• **ACTION ITEM**
Word for word, the listing below should be printed again.

• **INFORMATION SHOWN**
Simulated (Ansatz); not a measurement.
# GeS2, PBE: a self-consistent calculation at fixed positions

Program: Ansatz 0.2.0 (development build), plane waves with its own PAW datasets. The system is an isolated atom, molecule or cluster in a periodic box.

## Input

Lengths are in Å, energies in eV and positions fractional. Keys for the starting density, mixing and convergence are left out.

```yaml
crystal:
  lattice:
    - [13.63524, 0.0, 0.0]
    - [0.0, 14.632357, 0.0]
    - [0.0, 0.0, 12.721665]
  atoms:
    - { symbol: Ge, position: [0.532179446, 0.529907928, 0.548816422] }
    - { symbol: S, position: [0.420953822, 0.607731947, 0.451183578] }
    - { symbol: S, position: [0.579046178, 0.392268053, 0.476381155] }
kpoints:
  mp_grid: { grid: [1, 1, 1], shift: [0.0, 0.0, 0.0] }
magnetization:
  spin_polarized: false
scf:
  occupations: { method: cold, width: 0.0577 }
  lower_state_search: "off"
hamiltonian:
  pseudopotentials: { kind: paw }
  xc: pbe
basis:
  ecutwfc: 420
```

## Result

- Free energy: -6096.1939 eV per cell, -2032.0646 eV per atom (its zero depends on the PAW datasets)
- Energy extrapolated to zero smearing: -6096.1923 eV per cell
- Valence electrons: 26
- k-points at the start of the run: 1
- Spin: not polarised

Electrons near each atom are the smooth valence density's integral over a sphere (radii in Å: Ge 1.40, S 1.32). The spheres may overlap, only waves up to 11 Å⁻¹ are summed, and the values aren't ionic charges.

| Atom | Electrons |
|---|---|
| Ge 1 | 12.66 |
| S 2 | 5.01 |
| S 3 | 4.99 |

• **WRITTEN SOLUTION**
Simulated (Ansatz); not a measurement.
# GeS2, PBE: a self-consistent calculation at fixed positions

Program: Ansatz 0.2.0 (development build), plane waves with its own PAW datasets. The system is an isolated atom, molecule or cluster in a periodic box.

## Input

Lengths are in Å, energies in eV and positions fractional. Keys for the starting density, mixing and convergence are left out.

```yaml
crystal:
  lattice:
    - [13.63524, 0.0, 0.0]
    - [0.0, 14.632357, 0.0]
    - [0.0, 0.0, 12.721665]
  atoms:
    - { symbol: Ge, position: [0.532179446, 0.529907928, 0.548816422] }
    - { symbol: S, position: [0.420953822, 0.607731947, 0.451183578] }
    - { symbol: S, position: [0.579046178, 0.392268053, 0.476381155] }
kpoints:
  mp_grid: { grid: [1, 1, 1], shift: [0.0, 0.0, 0.0] }
magnetization:
  spin_polarized: false
scf:
  occupations: { method: cold, width: 0.0577 }
  lower_state_search: "off"
hamiltonian:
  pseudopotentials: { kind: paw }
  xc: pbe
basis:
  ecutwfc: 420
```

## Result

- Free energy: -6096.1939 eV per cell, -2032.0646 eV per atom (its zero depends on the PAW datasets)
- Energy extrapolated to zero smearing: -6096.1923 eV per cell
- Valence electrons: 26
- k-points at the start of the run: 1
- Spin: not polarised

Electrons near each atom are the smooth valence density's integral over a sphere (radii in Å: Ge 1.40, S 1.32). The spheres may overlap, only waves up to 11 Å⁻¹ are summed, and the values aren't ionic charges.

| Atom | Electrons |
|---|---|
| Ge 1 | 12.66 |
| S 2 | 5.01 |
| S 3 | 4.99 |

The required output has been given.